Going down the listing below, print exactly each line from the one with "- Task: single point" up to and including the one with "- Dipole correction: no", and skip the rest.

DATA TO EXAMINE
▬▬▬▬▬▬▬▬▬▬

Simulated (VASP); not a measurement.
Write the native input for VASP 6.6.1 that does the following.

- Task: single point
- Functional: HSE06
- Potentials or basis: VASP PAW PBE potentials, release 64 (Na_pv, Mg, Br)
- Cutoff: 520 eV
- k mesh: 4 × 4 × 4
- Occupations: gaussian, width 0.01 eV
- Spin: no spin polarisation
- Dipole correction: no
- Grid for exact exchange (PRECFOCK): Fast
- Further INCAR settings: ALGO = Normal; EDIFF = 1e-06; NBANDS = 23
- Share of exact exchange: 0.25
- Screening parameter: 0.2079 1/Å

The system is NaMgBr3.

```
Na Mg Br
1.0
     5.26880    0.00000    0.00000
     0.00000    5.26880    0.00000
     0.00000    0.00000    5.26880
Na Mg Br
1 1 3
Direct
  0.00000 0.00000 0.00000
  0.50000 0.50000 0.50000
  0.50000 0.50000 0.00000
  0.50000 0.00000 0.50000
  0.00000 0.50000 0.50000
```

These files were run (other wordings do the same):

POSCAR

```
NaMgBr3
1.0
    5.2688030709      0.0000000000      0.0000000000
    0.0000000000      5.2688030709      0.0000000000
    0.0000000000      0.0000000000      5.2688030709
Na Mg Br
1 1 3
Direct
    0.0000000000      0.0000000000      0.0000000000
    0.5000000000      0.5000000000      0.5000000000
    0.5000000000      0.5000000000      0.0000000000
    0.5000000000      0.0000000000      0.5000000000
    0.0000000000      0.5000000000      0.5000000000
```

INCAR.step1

▬▬▬▬▬▬▬▬▬▬

YOUR SOLUTION
- Task: single point
- Functional: HSE06
- Potentials or basis: VASP PAW PBE potentials, release 64 (Na_pv, Mg, Br)
- Cutoff: 520 eV
- k mesh: 4 × 4 × 4
- Occupations: gaussian, width 0.01 eV
- Spin: no spin polarisation
- Dipole correction: no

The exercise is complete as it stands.